- _Required action_: Copy out, word for word, the lines from the start of the data below through the line containing "Å | Re | Im |", and no others.

------------

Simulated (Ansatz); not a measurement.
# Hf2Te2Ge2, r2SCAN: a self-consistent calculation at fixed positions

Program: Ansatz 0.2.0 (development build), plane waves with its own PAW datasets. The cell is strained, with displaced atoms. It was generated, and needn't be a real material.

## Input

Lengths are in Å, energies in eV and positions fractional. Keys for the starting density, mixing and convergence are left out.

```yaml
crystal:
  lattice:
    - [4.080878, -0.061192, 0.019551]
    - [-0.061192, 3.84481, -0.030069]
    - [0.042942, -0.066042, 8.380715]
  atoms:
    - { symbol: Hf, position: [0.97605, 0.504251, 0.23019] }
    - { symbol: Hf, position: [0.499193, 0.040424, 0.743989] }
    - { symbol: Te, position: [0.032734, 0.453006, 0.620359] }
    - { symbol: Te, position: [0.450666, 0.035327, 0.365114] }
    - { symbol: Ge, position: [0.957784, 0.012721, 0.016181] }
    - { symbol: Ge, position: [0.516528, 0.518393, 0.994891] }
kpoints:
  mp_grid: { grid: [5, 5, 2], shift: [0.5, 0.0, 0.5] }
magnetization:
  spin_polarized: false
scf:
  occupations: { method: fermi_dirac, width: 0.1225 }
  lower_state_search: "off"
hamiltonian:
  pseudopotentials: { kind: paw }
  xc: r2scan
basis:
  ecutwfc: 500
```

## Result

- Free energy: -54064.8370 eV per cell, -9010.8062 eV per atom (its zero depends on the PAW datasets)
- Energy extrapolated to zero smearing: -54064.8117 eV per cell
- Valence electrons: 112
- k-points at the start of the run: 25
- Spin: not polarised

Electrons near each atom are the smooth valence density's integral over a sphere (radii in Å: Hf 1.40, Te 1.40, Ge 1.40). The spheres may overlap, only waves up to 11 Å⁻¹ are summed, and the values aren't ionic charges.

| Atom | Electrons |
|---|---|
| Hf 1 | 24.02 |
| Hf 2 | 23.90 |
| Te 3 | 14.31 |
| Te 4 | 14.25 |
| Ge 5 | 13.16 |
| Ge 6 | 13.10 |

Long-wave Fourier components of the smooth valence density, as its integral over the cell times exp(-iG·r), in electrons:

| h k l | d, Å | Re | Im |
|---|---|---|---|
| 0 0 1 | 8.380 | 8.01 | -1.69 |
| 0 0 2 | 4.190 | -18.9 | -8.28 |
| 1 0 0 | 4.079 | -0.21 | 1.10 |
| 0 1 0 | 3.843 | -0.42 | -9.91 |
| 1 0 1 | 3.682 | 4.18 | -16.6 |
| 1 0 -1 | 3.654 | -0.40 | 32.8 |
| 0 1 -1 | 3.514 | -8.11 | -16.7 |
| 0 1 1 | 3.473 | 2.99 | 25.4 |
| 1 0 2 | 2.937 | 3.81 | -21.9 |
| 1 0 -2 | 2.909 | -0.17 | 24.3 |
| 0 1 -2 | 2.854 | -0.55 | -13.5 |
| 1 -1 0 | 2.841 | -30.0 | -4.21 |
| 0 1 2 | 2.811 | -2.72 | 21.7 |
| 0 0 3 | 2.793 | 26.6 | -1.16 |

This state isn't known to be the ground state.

------------

- _Task result_:
Simulated (Ansatz); not a measurement.
# Hf2Te2Ge2, r2SCAN: a self-consistent calculation at fixed positions

Program: Ansatz 0.2.0 (development build), plane waves with its own PAW datasets. The cell is strained, with displaced atoms. It was generated, and needn't be a real material.

## Input

Lengths are in Å, energies in eV and positions fractional. Keys for the starting density, mixing and convergence are left out.

```yaml
crystal:
  lattice:
    - [4.080878, -0.061192, 0.019551]
    - [-0.061192, 3.84481, -0.030069]
    - [0.042942, -0.066042, 8.380715]
  atoms:
    - { symbol: Hf, position: [0.97605, 0.504251, 0.23019] }
    - { symbol: Hf, position: [0.499193, 0.040424, 0.743989] }
    - { symbol: Te, position: [0.032734, 0.453006, 0.620359] }
    - { symbol: Te, position: [0.450666, 0.035327, 0.365114] }
    - { symbol: Ge, position: [0.957784, 0.012721, 0.016181] }
    - { symbol: Ge, position: [0.516528, 0.518393, 0.994891] }
kpoints:
  mp_grid: { grid: [5, 5, 2], shift: [0.5, 0.0, 0.5] }
magnetization:
  spin_polarized: false
scf:
  occupations: { method: fermi_dirac, width: 0.1225 }
  lower_state_search: "off"
hamiltonian:
  pseudopotentials: { kind: paw }
  xc: r2scan
basis:
  ecutwfc: 500
```

## Result

- Free energy: -54064.8370 eV per cell, -9010.8062 eV per atom (its zero depends on the PAW datasets)
- Energy extrapolated to zero smearing: -54064.8117 eV per cell
- Valence electrons: 112
- k-points at the start of the run: 25
- Spin: not polarised

Electrons near each atom are the smooth valence density's integral over a sphere (radii in Å: Hf 1.40, Te 1.40, Ge 1.40). The spheres may overlap, only waves up to 11 Å⁻¹ are summed, and the values aren't ionic charges.

| Atom | Electrons |
|---|---|
| Hf 1 | 24.02 |
| Hf 2 | 23.90 |
| Te 3 | 14.31 |
| Te 4 | 14.25 |
| Ge 5 | 13.16 |
| Ge 6 | 13.10 |

Long-wave Fourier components of the smooth valence density, as its integral over the cell times exp(-iG·r), in electrons:

| h k l | d, Å | Re | Im |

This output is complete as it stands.